Dataset content START

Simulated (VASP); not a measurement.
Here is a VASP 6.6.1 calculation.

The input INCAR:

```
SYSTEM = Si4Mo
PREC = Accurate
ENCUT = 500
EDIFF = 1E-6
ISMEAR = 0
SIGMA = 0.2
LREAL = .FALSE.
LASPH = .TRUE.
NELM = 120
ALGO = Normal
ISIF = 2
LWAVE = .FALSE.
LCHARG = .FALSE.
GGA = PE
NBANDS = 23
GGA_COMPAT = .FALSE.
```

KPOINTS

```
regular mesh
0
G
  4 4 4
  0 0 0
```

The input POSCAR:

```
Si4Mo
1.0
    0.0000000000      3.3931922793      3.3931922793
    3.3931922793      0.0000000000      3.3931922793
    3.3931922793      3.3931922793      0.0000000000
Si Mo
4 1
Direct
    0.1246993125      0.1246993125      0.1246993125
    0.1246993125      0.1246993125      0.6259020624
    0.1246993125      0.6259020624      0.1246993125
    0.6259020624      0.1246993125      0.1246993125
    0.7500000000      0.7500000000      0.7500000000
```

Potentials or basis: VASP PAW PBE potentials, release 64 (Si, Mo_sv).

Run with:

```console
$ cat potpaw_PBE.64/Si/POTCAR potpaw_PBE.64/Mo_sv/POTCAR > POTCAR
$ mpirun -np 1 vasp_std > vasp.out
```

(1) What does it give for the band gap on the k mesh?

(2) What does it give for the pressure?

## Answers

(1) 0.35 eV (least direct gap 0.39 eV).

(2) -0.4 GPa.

Dataset content END

# Assignment:
Could you repeat exactly the lines above from the line with "(1) What does" up to and including the line with "(1) 0.35 eV (least direct gap 0.39 eV).", and only those?

# Problem solution:
(1) What does it give for the band gap on the k mesh?

(2) What does it give for the pressure?

## Answers

(1) 0.35 eV (least direct gap 0.39 eV).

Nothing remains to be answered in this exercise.